--------------------------------

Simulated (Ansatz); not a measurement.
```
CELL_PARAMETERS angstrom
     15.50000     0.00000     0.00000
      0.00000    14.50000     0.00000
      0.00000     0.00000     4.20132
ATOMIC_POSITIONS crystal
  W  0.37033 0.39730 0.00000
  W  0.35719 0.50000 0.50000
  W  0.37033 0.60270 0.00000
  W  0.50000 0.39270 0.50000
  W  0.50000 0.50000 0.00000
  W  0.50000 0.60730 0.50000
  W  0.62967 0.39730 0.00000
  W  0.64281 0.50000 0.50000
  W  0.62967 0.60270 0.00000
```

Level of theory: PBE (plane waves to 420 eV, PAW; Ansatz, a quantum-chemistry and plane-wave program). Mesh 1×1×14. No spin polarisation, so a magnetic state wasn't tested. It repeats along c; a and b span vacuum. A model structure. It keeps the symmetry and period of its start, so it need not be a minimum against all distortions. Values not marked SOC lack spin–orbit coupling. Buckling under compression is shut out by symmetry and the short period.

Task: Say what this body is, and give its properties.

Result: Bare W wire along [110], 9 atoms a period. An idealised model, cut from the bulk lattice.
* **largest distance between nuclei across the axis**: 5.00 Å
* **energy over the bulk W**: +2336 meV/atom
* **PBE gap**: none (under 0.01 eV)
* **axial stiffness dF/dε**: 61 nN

--------------------------------

Above are some records. Print them all exactly.

PROBLEM SOLUTION:
Simulated (Ansatz); not a measurement.
```
CELL_PARAMETERS angstrom
     15.50000     0.00000     0.00000
      0.00000    14.50000     0.00000
      0.00000     0.00000     4.20132
ATOMIC_POSITIONS crystal
  W  0.37033 0.39730 0.00000
  W  0.35719 0.50000 0.50000
  W  0.37033 0.60270 0.00000
  W  0.50000 0.39270 0.50000
  W  0.50000 0.50000 0.00000
  W  0.50000 0.60730 0.50000
  W  0.62967 0.39730 0.00000
  W  0.64281 0.50000 0.50000
  W  0.62967 0.60270 0.00000
```

Level of theory: PBE (plane waves to 420 eV, PAW; Ansatz, a quantum-chemistry and plane-wave program). Mesh 1×1×14. No spin polarisation, so a magnetic state wasn't tested. It repeats along c; a and b span vacuum. A model structure. It keeps the symmetry and period of its start, so it need not be a minimum against all distortions. Values not marked SOC lack spin–orbit coupling. Buckling under compression is shut out by symmetry and the short period.

Task: Say what this body is, and give its properties.

Result: Bare W wire along [110], 9 atoms a period. An idealised model, cut from the bulk lattice.
* **largest distance between nuclei across the axis**: 5.00 Å
* **energy over the bulk W**: +2336 meV/atom
* **PBE gap**: none (under 0.01 eV)
* **axial stiffness dF/dε**: 61 nN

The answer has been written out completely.